Retype the entries below without any change.

==================================================

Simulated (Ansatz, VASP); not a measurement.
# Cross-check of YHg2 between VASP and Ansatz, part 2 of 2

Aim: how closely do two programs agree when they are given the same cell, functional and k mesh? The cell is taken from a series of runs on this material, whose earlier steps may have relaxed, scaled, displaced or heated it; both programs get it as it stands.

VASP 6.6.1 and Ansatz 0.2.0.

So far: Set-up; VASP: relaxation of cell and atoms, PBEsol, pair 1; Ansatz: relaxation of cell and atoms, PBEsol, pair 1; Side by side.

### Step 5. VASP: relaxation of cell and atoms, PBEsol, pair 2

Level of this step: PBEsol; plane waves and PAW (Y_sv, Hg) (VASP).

==================================================

▶ Worked solution
Simulated (Ansatz, VASP); not a measurement.
# Cross-check of YHg2 between VASP and Ansatz, part 2 of 2

Aim: how closely do two programs agree when they are given the same cell, functional and k mesh? The cell is taken from a series of runs on this material, whose earlier steps may have relaxed, scaled, displaced or heated it; both programs get it as it stands.

VASP 6.6.1 and Ansatz 0.2.0.

So far: Set-up; VASP: relaxation of cell and atoms, PBEsol, pair 1; Ansatz: relaxation of cell and atoms, PBEsol, pair 1; Side by side.

### Step 5. VASP: relaxation of cell and atoms, PBEsol, pair 2

Level of this step: PBEsol; plane waves and PAW (Y_sv, Hg) (VASP).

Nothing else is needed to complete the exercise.